------ DATA FOR ANALYSIS ------

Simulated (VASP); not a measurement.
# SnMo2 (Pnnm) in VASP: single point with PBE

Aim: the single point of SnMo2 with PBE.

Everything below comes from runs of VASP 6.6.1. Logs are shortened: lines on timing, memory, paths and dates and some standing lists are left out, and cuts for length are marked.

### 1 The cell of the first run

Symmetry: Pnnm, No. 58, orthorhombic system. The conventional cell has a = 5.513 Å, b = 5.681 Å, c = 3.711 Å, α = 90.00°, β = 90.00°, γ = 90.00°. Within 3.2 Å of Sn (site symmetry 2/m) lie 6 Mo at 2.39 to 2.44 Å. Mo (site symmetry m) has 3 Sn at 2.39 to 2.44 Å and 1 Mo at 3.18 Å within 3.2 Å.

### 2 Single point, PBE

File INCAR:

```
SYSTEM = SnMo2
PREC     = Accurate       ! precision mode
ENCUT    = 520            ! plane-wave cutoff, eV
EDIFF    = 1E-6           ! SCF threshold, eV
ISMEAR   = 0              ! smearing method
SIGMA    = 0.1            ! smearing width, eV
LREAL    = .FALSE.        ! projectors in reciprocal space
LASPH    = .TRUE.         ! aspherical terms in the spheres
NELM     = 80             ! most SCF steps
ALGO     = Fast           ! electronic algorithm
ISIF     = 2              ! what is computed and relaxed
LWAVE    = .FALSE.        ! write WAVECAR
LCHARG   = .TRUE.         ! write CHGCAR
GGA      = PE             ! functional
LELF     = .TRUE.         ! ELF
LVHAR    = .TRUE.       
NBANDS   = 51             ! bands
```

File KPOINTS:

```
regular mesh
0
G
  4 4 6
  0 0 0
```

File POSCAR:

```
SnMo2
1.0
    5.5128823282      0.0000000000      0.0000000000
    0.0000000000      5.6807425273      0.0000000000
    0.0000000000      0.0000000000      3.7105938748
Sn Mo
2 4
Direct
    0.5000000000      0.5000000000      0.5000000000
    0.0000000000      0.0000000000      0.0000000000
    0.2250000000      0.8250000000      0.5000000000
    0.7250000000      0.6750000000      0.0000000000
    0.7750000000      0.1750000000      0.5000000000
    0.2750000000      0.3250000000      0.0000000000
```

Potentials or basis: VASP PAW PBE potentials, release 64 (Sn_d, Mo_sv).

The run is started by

------

ACTION ITEM: From the very first line of the records down to the line with "### 1 The cell of the first run", please write out each line exactly, including both ends and no other lines.

YOUR SOLUTION:
Simulated (VASP); not a measurement.
# SnMo2 (Pnnm) in VASP: single point with PBE

Aim: the single point of SnMo2 with PBE.

Everything below comes from runs of VASP 6.6.1. Logs are shortened: lines on timing, memory, paths and dates and some standing lists are left out, and cuts for length are marked.

### 1 The cell of the first run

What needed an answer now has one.